**Dataset**.
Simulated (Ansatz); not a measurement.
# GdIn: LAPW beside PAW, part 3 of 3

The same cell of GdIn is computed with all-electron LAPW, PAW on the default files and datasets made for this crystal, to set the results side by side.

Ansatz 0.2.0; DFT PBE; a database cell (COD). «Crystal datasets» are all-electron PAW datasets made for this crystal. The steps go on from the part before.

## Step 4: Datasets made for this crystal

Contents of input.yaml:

**Activity**. The full set of lines above should be retyped without a single change.

**Result**.
Simulated (Ansatz); not a measurement.
# GdIn: LAPW beside PAW, part 3 of 3

The same cell of GdIn is computed with all-electron LAPW, PAW on the default files and datasets made for this crystal, to set the results side by side.

Ansatz 0.2.0; DFT PBE; a database cell (COD). «Crystal datasets» are all-electron PAW datasets made for this crystal. The steps go on from the part before.

## Step 4: Datasets made for this crystal

Contents of input.yaml:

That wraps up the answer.